## Recorded information
▼
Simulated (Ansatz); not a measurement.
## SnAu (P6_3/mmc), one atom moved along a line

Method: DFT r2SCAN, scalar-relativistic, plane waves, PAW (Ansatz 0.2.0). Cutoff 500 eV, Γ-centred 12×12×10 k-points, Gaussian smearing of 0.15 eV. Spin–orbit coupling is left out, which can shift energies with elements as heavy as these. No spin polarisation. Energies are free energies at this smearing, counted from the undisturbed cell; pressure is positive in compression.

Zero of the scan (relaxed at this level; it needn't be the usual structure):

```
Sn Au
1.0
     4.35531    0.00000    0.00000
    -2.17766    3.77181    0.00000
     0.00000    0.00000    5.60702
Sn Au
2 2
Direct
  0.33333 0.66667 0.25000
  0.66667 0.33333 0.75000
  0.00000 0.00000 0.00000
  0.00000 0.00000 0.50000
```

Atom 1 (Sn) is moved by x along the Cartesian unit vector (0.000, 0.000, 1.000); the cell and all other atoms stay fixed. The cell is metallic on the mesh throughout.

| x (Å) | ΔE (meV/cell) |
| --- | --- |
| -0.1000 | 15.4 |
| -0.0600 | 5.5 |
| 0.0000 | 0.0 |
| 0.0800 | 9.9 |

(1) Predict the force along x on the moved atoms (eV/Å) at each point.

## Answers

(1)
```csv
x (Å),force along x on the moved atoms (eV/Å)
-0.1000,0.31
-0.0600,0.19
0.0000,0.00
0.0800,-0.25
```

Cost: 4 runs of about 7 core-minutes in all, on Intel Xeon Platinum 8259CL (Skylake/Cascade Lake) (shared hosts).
▲

## Work order
Reproduce the records above line by line, without any change, up to and including the line that holds "## SnAu (P6_3/mmc), one".

## Answer box
Simulated (Ansatz); not a measurement.
## SnAu (P6_3/mmc), one atom moved along a line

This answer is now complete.